─── RAW DATA

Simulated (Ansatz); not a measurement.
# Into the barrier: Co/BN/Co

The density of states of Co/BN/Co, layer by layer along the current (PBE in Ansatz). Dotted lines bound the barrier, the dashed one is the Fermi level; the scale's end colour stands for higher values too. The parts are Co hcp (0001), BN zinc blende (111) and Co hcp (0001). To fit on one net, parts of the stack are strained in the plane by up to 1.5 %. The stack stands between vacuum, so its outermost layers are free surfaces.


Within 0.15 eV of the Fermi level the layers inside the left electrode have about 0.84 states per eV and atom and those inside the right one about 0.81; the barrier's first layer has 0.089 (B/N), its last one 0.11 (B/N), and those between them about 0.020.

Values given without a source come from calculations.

──────

▶ _REQUIREMENT_
All lines from the opening of the material through the line that contains "The density of" are to be printed exactly, with no others.

▶ _TASK RESPONSE_
Simulated (Ansatz); not a measurement.
# Into the barrier: Co/BN/Co

The density of states of Co/BN/Co, layer by layer along the current (PBE in Ansatz). Dotted lines bound the barrier, the dashed one is the Fermi level; the scale's end colour stands for higher values too. The parts are Co hcp (0001), BN zinc blende (111) and Co hcp (0001). To fit on one net, parts of the stack are strained in the plane by up to 1.5 %. The stack stands between vacuum, so its outermost layers are free surfaces.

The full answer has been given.